## BRIEF
Please return the lines of the data below, word for word, from the first line through the line containing "SnCl₂, molecule in".

## DATA FOR ANALYSIS
- Opening Delimiter -

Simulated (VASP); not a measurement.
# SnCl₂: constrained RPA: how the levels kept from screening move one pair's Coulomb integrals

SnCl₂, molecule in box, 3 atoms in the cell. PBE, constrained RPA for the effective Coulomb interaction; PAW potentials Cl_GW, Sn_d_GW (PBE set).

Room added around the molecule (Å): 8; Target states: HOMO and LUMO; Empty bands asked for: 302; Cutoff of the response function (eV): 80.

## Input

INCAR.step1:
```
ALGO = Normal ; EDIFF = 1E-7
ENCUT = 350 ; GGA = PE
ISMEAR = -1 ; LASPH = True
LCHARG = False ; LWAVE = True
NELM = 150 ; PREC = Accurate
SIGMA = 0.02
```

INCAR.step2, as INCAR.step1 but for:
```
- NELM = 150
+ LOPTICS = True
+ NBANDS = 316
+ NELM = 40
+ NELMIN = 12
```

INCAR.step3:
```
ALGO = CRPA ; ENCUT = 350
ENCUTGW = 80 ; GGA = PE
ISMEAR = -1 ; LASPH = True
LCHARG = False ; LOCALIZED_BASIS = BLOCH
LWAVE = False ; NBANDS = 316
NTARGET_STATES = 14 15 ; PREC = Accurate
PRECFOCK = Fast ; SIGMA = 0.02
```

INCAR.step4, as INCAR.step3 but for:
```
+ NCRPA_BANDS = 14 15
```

- Closing Delimiter -

## ANSWER AREA
Simulated (VASP); not a measurement.
# SnCl₂: constrained RPA: how the levels kept from screening move one pair's Coulomb integrals

SnCl₂, molecule in box, 3 atoms in the cell. PBE, constrained RPA for the effective Coulomb interaction; PAW potentials Cl_GW, Sn_d_GW (PBE set).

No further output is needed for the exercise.